> [WORK TASK] Without changing a single word, set down all of the records.

━━━

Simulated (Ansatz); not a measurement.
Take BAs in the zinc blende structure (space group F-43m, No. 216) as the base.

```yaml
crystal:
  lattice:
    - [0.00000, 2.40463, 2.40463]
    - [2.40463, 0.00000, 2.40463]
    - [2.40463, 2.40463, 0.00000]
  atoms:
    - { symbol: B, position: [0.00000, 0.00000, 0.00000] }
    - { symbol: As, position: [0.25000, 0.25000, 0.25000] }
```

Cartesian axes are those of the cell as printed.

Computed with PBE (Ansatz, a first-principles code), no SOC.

━━━

> [RESULT]
Simulated (Ansatz); not a measurement.
Take BAs in the zinc blende structure (space group F-43m, No. 216) as the base.

```yaml
crystal:
  lattice:
    - [0.00000, 2.40463, 2.40463]
    - [2.40463, 0.00000, 2.40463]
    - [2.40463, 2.40463, 0.00000]
  atoms:
    - { symbol: B, position: [0.00000, 0.00000, 0.00000] }
    - { symbol: As, position: [0.25000, 0.25000, 0.25000] }
```

Cartesian axes are those of the cell as printed.

Computed with PBE (Ansatz, a first-principles code), no SOC.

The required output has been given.